___ DATA EXTRACTS

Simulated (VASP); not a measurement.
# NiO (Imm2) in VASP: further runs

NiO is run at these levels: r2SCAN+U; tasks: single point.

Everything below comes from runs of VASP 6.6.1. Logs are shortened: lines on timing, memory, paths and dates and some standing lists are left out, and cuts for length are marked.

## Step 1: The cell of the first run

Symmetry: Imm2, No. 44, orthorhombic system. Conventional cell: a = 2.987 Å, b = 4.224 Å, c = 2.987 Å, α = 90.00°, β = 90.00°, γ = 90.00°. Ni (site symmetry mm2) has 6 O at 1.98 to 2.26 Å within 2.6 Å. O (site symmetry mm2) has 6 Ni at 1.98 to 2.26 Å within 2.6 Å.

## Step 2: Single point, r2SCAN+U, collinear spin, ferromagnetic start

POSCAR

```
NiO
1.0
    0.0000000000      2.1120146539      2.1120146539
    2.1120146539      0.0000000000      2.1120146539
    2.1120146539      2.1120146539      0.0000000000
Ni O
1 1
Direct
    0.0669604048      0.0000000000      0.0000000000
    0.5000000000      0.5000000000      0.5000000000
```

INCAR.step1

______

■ TASK ITEM
What is needed here is an exact copy of all the records above.

■ WRITTEN SOLUTION
Simulated (VASP); not a measurement.
# NiO (Imm2) in VASP: further runs

NiO is run at these levels: r2SCAN+U; tasks: single point.

Everything below comes from runs of VASP 6.6.1. Logs are shortened: lines on timing, memory, paths and dates and some standing lists are left out, and cuts for length are marked.

## Step 1: The cell of the first run

Symmetry: Imm2, No. 44, orthorhombic system. Conventional cell: a = 2.987 Å, b = 4.224 Å, c = 2.987 Å, α = 90.00°, β = 90.00°, γ = 90.00°. Ni (site symmetry mm2) has 6 O at 1.98 to 2.26 Å within 2.6 Å. O (site symmetry mm2) has 6 Ni at 1.98 to 2.26 Å within 2.6 Å.

## Step 2: Single point, r2SCAN+U, collinear spin, ferromagnetic start

POSCAR

```
NiO
1.0
    0.0000000000      2.1120146539      2.1120146539
    2.1120146539      0.0000000000      2.1120146539
    2.1120146539      2.1120146539      0.0000000000
Ni O
1 1
Direct
    0.0669604048      0.0000000000      0.0000000000
    0.5000000000      0.5000000000      0.5000000000
```

INCAR.step1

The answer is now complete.